++++ SUPPLIED RECORDS ++++

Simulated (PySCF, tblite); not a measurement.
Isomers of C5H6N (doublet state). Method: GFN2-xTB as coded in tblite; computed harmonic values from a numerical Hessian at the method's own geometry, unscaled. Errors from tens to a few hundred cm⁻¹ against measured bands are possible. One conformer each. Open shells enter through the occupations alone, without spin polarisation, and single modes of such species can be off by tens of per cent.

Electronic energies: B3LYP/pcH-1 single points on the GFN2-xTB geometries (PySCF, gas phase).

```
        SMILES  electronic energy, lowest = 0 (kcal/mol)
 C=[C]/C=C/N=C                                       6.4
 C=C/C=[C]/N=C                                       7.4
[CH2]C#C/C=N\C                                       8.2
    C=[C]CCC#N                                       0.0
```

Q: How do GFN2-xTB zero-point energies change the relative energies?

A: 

++++

◆ BRIEF ◆
Write out the listing's lines exactly, from its first line through the line that contains "Isomers of C5H6N", and stop there.

◆ TASK ANSWER ◆
Simulated (PySCF, tblite); not a measurement.
Isomers of C5H6N (doublet state). Method: GFN2-xTB as coded in tblite; computed harmonic values from a numerical Hessian at the method's own geometry, unscaled. Errors from tens to a few hundred cm⁻¹ against measured bands are possible. One conformer each. Open shells enter through the occupations alone, without spin polarisation, and single modes of such species can be off by tens of per cent.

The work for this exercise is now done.